── INFORMATION SUPPLIED

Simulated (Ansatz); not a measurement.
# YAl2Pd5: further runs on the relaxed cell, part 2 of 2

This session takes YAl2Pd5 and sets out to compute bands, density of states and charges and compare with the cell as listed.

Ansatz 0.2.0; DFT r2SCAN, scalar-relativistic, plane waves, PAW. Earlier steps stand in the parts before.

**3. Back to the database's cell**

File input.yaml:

────

Leaving each word as it is, reproduce all the material.

EXERCISE OUTPUT =
Simulated (Ansatz); not a measurement.
# YAl2Pd5: further runs on the relaxed cell, part 2 of 2

This session takes YAl2Pd5 and sets out to compute bands, density of states and charges and compare with the cell as listed.

Ansatz 0.2.0; DFT r2SCAN, scalar-relativistic, plane waves, PAW. Earlier steps stand in the parts before.

**3. Back to the database's cell**

File input.yaml:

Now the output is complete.